## [Assigned task]
The entries that follow need to be retyped verbatim.

### Dataset excerpts ###

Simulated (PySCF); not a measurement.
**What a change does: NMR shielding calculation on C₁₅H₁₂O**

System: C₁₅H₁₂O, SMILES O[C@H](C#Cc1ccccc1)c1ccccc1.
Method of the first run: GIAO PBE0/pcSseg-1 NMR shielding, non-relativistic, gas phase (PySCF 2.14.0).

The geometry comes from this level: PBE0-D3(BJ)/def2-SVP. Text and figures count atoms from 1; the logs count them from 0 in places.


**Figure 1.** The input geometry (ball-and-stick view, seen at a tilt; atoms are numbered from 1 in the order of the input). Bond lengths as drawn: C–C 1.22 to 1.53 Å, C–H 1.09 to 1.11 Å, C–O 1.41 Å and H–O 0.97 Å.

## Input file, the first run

###

## [Task answer]
Simulated (PySCF); not a measurement.
**What a change does: NMR shielding calculation on C₁₅H₁₂O**

System: C₁₅H₁₂O, SMILES O[C@H](C#Cc1ccccc1)c1ccccc1.
Method of the first run: GIAO PBE0/pcSseg-1 NMR shielding, non-relativistic, gas phase (PySCF 2.14.0).

The geometry comes from this level: PBE0-D3(BJ)/def2-SVP. Text and figures count atoms from 1; the logs count them from 0 in places.


**Figure 1.** The input geometry (ball-and-stick view, seen at a tilt; atoms are numbered from 1 in the order of the input). Bond lengths as drawn: C–C 1.22 to 1.53 Å, C–H 1.09 to 1.11 Å, C–O 1.41 Å and H–O 0.97 Å.

## Input file, the first run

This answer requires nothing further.